§ Assignment:
Each line below should be restated exactly, with nothing dropped.

§ Material shown:
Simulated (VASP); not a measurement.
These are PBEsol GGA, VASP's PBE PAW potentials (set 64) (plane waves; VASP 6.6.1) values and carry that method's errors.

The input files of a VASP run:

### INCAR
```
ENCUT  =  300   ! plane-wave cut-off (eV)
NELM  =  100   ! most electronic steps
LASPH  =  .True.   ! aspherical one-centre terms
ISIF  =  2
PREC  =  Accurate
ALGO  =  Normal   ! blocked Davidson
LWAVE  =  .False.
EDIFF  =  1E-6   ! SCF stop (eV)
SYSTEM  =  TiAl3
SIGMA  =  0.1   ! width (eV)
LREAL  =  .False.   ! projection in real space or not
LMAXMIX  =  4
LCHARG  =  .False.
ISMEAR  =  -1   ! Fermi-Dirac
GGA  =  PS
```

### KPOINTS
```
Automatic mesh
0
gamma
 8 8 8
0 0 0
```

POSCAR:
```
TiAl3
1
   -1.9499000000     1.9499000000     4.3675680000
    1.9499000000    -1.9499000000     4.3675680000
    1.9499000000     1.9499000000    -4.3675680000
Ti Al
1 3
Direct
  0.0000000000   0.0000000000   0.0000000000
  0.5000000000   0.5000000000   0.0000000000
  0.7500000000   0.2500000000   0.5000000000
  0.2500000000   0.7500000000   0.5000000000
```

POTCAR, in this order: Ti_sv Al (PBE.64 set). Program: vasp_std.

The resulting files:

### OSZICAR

§ Written answer:
Simulated (VASP); not a measurement.
These are PBEsol GGA, VASP's PBE PAW potentials (set 64) (plane waves; VASP 6.6.1) values and carry that method's errors.

The input files of a VASP run:

### INCAR
```
ENCUT  =  300   ! plane-wave cut-off (eV)
NELM  =  100   ! most electronic steps
LASPH  =  .True.   ! aspherical one-centre terms
ISIF  =  2
PREC  =  Accurate
ALGO  =  Normal   ! blocked Davidson
LWAVE  =  .False.
EDIFF  =  1E-6   ! SCF stop (eV)
SYSTEM  =  TiAl3
SIGMA  =  0.1   ! width (eV)
LREAL  =  .False.   ! projection in real space or not
LMAXMIX  =  4
LCHARG  =  .False.
ISMEAR  =  -1   ! Fermi-Dirac
GGA  =  PS
```

### KPOINTS
```
Automatic mesh
0
gamma
 8 8 8
0 0 0
```

POSCAR:
```
TiAl3
1
   -1.9499000000     1.9499000000     4.3675680000
    1.9499000000    -1.9499000000     4.3675680000
    1.9499000000     1.9499000000    -4.3675680000
Ti Al
1 3
Direct
  0.0000000000   0.0000000000   0.0000000000
  0.5000000000   0.5000000000   0.0000000000
  0.7500000000   0.2500000000   0.5000000000
  0.2500000000   0.7500000000   0.5000000000
```

POTCAR, in this order: Ti_sv Al (PBE.64 set). Program: vasp_std.

The resulting files:

### OSZICAR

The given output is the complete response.